**EXERCISE DATA**
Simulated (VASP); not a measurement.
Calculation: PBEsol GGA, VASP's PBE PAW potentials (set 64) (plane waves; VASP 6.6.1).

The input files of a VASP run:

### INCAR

**WORK ORDER**
The material above must be returned word for word, complete.

**WRITTEN ANSWER**
Simulated (VASP); not a measurement.
Calculation: PBEsol GGA, VASP's PBE PAW potentials (set 64) (plane waves; VASP 6.6.1).

The input files of a VASP run:

### INCAR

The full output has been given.